### Requirement
In the records below, find the line holding "Consider the energy" and the line holding "A: a slab of". Set down both, with every line between them, exactly.

==================================================

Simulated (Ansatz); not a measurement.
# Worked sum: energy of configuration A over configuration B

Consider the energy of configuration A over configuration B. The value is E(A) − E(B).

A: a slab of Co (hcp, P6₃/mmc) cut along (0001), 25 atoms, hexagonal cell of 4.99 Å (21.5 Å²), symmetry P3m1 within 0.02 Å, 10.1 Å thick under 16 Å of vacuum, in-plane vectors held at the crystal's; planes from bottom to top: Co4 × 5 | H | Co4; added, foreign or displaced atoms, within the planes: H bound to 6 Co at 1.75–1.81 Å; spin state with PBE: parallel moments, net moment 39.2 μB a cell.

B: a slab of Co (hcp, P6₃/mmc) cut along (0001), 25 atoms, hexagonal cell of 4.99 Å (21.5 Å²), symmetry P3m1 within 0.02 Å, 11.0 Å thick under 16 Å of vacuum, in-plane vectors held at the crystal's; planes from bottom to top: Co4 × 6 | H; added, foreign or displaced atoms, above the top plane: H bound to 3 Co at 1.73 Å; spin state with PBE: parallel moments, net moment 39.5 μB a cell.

==================================================

### Exercise output
Consider the energy of configuration A over configuration B. The value is E(A) − E(B).

A: a slab of Co (hcp, P6₃/mmc) cut along (0001), 25 atoms, hexagonal cell of 4.99 Å (21.5 Å²), symmetry P3m1 within 0.02 Å, 10.1 Å thick under 16 Å of vacuum, in-plane vectors held at the crystal's; planes from bottom to top: Co4 × 5 | H | Co4; added, foreign or displaced atoms, within the planes: H bound to 6 Co at 1.75–1.81 Å; spin state with PBE: parallel moments, net moment 39.2 μB a cell.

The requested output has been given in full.